___

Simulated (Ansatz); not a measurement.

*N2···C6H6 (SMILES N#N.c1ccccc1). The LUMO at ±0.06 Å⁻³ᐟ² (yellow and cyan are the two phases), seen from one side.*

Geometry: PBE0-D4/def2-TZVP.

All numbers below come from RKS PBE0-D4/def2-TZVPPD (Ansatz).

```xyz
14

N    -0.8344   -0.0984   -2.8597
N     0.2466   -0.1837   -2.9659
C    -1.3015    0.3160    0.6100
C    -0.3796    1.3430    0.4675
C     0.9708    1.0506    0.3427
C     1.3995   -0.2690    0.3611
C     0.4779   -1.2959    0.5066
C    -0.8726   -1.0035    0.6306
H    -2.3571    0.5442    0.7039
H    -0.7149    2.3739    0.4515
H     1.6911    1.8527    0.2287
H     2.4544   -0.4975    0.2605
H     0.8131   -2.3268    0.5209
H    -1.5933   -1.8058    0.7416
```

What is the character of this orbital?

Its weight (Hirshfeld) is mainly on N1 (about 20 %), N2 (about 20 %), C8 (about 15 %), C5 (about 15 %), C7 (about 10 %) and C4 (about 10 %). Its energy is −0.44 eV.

___

Restate verbatim all lines from the start of the data through the line containing "What is the character of this orbital?", with both ends kept.

Simulated (Ansatz); not a measurement.

*N2···C6H6 (SMILES N#N.c1ccccc1). The LUMO at ±0.06 Å⁻³ᐟ² (yellow and cyan are the two phases), seen from one side.*

Geometry: PBE0-D4/def2-TZVP.

All numbers below come from RKS PBE0-D4/def2-TZVPPD (Ansatz).

```xyz
14

N    -0.8344   -0.0984   -2.8597
N     0.2466   -0.1837   -2.9659
C    -1.3015    0.3160    0.6100
C    -0.3796    1.3430    0.4675
C     0.9708    1.0506    0.3427
C     1.3995   -0.2690    0.3611
C     0.4779   -1.2959    0.5066
C    -0.8726   -1.0035    0.6306
H    -2.3571    0.5442    0.7039
H    -0.7149    2.3739    0.4515
H     1.6911    1.8527    0.2287
H     2.4544   -0.4975    0.2605
H     0.8131   -2.3268    0.5209
H    -1.5933   -1.8058    0.7416
```

What is the character of this orbital?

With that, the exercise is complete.